>>
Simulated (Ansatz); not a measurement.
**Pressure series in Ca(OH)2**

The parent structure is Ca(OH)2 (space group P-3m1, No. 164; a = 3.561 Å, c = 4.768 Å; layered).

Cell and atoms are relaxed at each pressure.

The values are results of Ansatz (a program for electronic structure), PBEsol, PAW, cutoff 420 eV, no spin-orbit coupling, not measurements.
<<

> Activity
From the listing above, return the lines starting at the one with "The parent structure" and ending at the one with "Cell and atoms are relaxed at each pressure.", both kept, exactly as they appear and nothing more.

> Task solution
The parent structure is Ca(OH)2 (space group P-3m1, No. 164; a = 3.561 Å, c = 4.768 Å; layered).

Cell and atoms are relaxed at each pressure.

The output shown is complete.